### ASSIGNED TASK
Return the listing beneath precisely, with every line intact.

- Opening Delimiter -

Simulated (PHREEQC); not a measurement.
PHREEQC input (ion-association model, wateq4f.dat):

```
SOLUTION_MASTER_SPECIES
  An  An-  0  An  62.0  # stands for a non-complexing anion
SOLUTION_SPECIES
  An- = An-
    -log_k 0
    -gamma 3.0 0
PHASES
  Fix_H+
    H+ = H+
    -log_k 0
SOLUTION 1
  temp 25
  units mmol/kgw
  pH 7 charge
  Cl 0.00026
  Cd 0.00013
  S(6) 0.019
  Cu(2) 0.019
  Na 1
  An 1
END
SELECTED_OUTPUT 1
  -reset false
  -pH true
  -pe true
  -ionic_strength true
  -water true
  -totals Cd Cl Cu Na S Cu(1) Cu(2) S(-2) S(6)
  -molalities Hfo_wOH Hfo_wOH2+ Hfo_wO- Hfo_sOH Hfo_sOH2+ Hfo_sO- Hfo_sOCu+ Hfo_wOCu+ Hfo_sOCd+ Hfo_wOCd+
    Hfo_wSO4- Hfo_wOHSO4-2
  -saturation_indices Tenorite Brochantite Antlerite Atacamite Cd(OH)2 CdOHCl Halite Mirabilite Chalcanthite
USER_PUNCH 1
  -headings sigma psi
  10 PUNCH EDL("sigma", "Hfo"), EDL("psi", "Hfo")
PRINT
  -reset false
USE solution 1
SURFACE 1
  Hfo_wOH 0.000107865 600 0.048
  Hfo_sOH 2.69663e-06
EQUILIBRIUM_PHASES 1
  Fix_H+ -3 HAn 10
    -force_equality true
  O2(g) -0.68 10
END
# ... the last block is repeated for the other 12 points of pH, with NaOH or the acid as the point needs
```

- Closing Delimiter -

### RESPONSE AREA
Simulated (PHREEQC); not a measurement.
PHREEQC input (ion-association model, wateq4f.dat):

```
SOLUTION_MASTER_SPECIES
  An  An-  0  An  62.0  # stands for a non-complexing anion
SOLUTION_SPECIES
  An- = An-
    -log_k 0
    -gamma 3.0 0
PHASES
  Fix_H+
    H+ = H+
    -log_k 0
SOLUTION 1
  temp 25
  units mmol/kgw
  pH 7 charge
  Cl 0.00026
  Cd 0.00013
  S(6) 0.019
  Cu(2) 0.019
  Na 1
  An 1
END
SELECTED_OUTPUT 1
  -reset false
  -pH true
  -pe true
  -ionic_strength true
  -water true
  -totals Cd Cl Cu Na S Cu(1) Cu(2) S(-2) S(6)
  -molalities Hfo_wOH Hfo_wOH2+ Hfo_wO- Hfo_sOH Hfo_sOH2+ Hfo_sO- Hfo_sOCu+ Hfo_wOCu+ Hfo_sOCd+ Hfo_wOCd+
    Hfo_wSO4- Hfo_wOHSO4-2
  -saturation_indices Tenorite Brochantite Antlerite Atacamite Cd(OH)2 CdOHCl Halite Mirabilite Chalcanthite
USER_PUNCH 1
  -headings sigma psi
  10 PUNCH EDL("sigma", "Hfo"), EDL("psi", "Hfo")
PRINT
  -reset false
USE solution 1
SURFACE 1
  Hfo_wOH 0.000107865 600 0.048
  Hfo_sOH 2.69663e-06
EQUILIBRIUM_PHASES 1
  Fix_H+ -3 HAn 10
    -force_equality true
  O2(g) -0.68 10
END
# ... the last block is repeated for the other 12 points of pH, with NaOH or the acid as the point needs
```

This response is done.